= = = = =
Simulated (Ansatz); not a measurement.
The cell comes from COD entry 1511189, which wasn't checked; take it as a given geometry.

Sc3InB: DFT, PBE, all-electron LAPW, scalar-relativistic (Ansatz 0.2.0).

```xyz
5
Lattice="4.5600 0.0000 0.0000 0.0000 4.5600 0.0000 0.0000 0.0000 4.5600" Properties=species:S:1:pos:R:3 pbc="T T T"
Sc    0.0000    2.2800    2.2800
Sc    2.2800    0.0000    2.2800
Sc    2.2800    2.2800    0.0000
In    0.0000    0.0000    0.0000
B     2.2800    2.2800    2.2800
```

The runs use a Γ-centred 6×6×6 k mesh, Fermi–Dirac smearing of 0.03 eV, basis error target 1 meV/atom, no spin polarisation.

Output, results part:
= = = = =

> **Assigned task**
Reply with the lines from the first line of the entries through the line that contains "The runs use", repeated exactly with both ends kept, and with nothing else.

> **Exercise solution**
Simulated (Ansatz); not a measurement.
The cell comes from COD entry 1511189, which wasn't checked; take it as a given geometry.

Sc3InB: DFT, PBE, all-electron LAPW, scalar-relativistic (Ansatz 0.2.0).

```xyz
5
Lattice="4.5600 0.0000 0.0000 0.0000 4.5600 0.0000 0.0000 0.0000 4.5600" Properties=species:S:1:pos:R:3 pbc="T T T"
Sc    0.0000    2.2800    2.2800
Sc    2.2800    0.0000    2.2800
Sc    2.2800    2.2800    0.0000
In    0.0000    0.0000    0.0000
B     2.2800    2.2800    2.2800
```

The runs use a Γ-centred 6×6×6 k mesh, Fermi–Dirac smearing of 0.03 eV, basis error target 1 meV/atom, no spin polarisation.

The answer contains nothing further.